== Segment start ==

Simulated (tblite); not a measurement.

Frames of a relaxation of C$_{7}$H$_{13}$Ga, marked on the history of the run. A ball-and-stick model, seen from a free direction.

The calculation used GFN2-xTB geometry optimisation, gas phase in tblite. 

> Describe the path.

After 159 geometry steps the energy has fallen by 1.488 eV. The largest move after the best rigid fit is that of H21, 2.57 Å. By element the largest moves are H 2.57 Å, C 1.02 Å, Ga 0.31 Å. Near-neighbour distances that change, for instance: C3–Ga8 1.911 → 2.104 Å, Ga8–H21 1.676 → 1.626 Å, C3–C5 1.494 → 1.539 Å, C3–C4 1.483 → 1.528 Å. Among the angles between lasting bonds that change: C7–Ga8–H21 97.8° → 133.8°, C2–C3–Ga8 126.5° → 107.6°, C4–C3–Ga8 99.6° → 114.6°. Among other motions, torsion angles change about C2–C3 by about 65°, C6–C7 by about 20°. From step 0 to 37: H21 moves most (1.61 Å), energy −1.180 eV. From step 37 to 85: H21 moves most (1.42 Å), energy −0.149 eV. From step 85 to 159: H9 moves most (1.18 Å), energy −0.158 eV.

== Segment end ==

# [ACTION ITEM]
Please repeat the entries above exactly as they read.

# [SOLUTION]
Simulated (tblite); not a measurement.

Frames of a relaxation of C$_{7}$H$_{13}$Ga, marked on the history of the run. A ball-and-stick model, seen from a free direction.

The calculation used GFN2-xTB geometry optimisation, gas phase in tblite. 

> Describe the path.

After 159 geometry steps the energy has fallen by 1.488 eV. The largest move after the best rigid fit is that of H21, 2.57 Å. By element the largest moves are H 2.57 Å, C 1.02 Å, Ga 0.31 Å. Near-neighbour distances that change, for instance: C3–Ga8 1.911 → 2.104 Å, Ga8–H21 1.676 → 1.626 Å, C3–C5 1.494 → 1.539 Å, C3–C4 1.483 → 1.528 Å. Among the angles between lasting bonds that change: C7–Ga8–H21 97.8° → 133.8°, C2–C3–Ga8 126.5° → 107.6°, C4–C3–Ga8 99.6° → 114.6°. Among other motions, torsion angles change about C2–C3 by about 65°, C6–C7 by about 20°. From step 0 to 37: H21 moves most (1.61 Å), energy −1.180 eV. From step 37 to 85: H21 moves most (1.42 Å), energy −0.149 eV. From step 85 to 159: H9 moves most (1.18 Å), energy −0.158 eV.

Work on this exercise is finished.